Required action — Please retype the listing below exactly, from its opening line through the line where "Answer: Pressure (GPa): -0.1." appears.

Data excerpts —
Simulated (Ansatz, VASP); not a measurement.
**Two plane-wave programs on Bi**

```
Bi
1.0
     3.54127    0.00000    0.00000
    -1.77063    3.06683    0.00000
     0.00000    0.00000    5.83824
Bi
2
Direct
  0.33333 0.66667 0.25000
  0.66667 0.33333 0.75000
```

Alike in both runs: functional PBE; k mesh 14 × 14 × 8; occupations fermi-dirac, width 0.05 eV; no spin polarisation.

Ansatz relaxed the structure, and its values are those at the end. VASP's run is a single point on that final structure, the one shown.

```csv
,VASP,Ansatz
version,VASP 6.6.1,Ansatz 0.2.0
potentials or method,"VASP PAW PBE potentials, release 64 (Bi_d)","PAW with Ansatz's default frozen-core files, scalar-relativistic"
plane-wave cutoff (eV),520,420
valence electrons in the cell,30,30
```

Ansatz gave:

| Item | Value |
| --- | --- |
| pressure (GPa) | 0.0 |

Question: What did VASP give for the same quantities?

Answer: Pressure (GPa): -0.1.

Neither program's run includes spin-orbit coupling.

Exercise response —
Simulated (Ansatz, VASP); not a measurement.
**Two plane-wave programs on Bi**

```
Bi
1.0
     3.54127    0.00000    0.00000
    -1.77063    3.06683    0.00000
     0.00000    0.00000    5.83824
Bi
2
Direct
  0.33333 0.66667 0.25000
  0.66667 0.33333 0.75000
```

Alike in both runs: functional PBE; k mesh 14 × 14 × 8; occupations fermi-dirac, width 0.05 eV; no spin polarisation.

Ansatz relaxed the structure, and its values are those at the end. VASP's run is a single point on that final structure, the one shown.

```csv
,VASP,Ansatz
version,VASP 6.6.1,Ansatz 0.2.0
potentials or method,"VASP PAW PBE potentials, release 64 (Bi_d)","PAW with Ansatz's default frozen-core files, scalar-relativistic"
plane-wave cutoff (eV),520,420
valence electrons in the cell,30,30
```

Ansatz gave:

| Item | Value |
| --- | --- |
| pressure (GPa) | 0.0 |

Question: What did VASP give for the same quantities?

Answer: Pressure (GPa): -0.1.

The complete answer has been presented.